• Work task: All the entries below should be reproduced exactly.

• Input data:
= = = = =

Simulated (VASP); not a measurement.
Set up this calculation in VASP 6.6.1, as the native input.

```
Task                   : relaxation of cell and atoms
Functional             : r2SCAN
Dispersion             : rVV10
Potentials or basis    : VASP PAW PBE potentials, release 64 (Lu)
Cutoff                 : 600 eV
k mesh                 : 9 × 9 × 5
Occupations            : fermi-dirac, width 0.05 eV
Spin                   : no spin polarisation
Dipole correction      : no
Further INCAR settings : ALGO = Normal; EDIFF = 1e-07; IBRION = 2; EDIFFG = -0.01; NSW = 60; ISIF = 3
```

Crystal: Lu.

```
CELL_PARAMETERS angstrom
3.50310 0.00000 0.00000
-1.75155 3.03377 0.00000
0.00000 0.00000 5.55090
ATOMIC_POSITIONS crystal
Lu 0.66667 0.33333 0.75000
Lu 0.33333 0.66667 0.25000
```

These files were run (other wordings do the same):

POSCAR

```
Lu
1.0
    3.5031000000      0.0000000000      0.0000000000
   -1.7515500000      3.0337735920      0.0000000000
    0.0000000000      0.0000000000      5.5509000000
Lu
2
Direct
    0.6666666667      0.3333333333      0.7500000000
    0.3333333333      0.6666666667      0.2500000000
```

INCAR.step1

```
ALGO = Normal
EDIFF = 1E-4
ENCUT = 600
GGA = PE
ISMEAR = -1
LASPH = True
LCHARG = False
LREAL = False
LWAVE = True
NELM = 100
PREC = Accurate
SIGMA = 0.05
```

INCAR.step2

= = = = =

• Task answer:
Simulated (VASP); not a measurement.
Set up this calculation in VASP 6.6.1, as the native input.

```
Task                   : relaxation of cell and atoms
Functional             : r2SCAN
Dispersion             : rVV10
Potentials or basis    : VASP PAW PBE potentials, release 64 (Lu)
Cutoff                 : 600 eV
k mesh                 : 9 × 9 × 5
Occupations            : fermi-dirac, width 0.05 eV
Spin                   : no spin polarisation
Dipole correction      : no
Further INCAR settings : ALGO = Normal; EDIFF = 1e-07; IBRION = 2; EDIFFG = -0.01; NSW = 60; ISIF = 3
```

Crystal: Lu.

```
CELL_PARAMETERS angstrom
3.50310 0.00000 0.00000
-1.75155 3.03377 0.00000
0.00000 0.00000 5.55090
ATOMIC_POSITIONS crystal
Lu 0.66667 0.33333 0.75000
Lu 0.33333 0.66667 0.25000
```

These files were run (other wordings do the same):

POSCAR

```
Lu
1.0
    3.5031000000      0.0000000000      0.0000000000
   -1.7515500000      3.0337735920      0.0000000000
    0.0000000000      0.0000000000      5.5509000000
Lu
2
Direct
    0.6666666667      0.3333333333      0.7500000000
    0.3333333333      0.6666666667      0.2500000000
```

INCAR.step1

```
ALGO = Normal
EDIFF = 1E-4
ENCUT = 600
GGA = PE
ISMEAR = -1
LASPH = True
LCHARG = False
LREAL = False
LWAVE = True
NELM = 100
PREC = Accurate
SIGMA = 0.05
```

INCAR.step2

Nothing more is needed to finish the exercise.